Copy each of the following entries back without change.

==== Study material

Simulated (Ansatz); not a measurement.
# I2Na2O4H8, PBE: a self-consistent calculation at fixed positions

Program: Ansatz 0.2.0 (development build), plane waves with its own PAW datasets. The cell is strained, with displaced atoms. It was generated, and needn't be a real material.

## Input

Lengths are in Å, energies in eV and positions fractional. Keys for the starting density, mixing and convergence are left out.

========

Result>
Simulated (Ansatz); not a measurement.
# I2Na2O4H8, PBE: a self-consistent calculation at fixed positions

Program: Ansatz 0.2.0 (development build), plane waves with its own PAW datasets. The cell is strained, with displaced atoms. It was generated, and needn't be a real material.

## Input

Lengths are in Å, energies in eV and positions fractional. Keys for the starting density, mixing and convergence are left out.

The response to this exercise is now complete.